↓

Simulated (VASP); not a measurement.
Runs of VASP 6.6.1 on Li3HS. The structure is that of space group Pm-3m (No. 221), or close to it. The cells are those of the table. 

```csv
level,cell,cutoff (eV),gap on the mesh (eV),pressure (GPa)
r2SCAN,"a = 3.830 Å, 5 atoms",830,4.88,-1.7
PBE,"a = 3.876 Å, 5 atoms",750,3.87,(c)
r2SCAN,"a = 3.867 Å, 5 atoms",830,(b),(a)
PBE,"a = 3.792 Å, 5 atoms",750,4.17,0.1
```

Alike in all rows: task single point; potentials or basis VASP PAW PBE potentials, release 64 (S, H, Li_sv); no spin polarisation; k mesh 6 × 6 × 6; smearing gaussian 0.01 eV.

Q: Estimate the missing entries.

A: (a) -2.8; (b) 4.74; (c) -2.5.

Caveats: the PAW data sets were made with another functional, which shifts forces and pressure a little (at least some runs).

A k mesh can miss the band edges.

↑

Assigned task
Once you have read the data, copy all of it out exactly.

Response
Simulated (VASP); not a measurement.
Runs of VASP 6.6.1 on Li3HS. The structure is that of space group Pm-3m (No. 221), or close to it. The cells are those of the table. 

```csv
level,cell,cutoff (eV),gap on the mesh (eV),pressure (GPa)
r2SCAN,"a = 3.830 Å, 5 atoms",830,4.88,-1.7
PBE,"a = 3.876 Å, 5 atoms",750,3.87,(c)
r2SCAN,"a = 3.867 Å, 5 atoms",830,(b),(a)
PBE,"a = 3.792 Å, 5 atoms",750,4.17,0.1
```

Alike in all rows: task single point; potentials or basis VASP PAW PBE potentials, release 64 (S, H, Li_sv); no spin polarisation; k mesh 6 × 6 × 6; smearing gaussian 0.01 eV.

Q: Estimate the missing entries.

A: (a) -2.8; (b) 4.74; (c) -2.5.

Caveats: the PAW data sets were made with another functional, which shifts forces and pressure a little (at least some runs).

A k mesh can miss the band edges.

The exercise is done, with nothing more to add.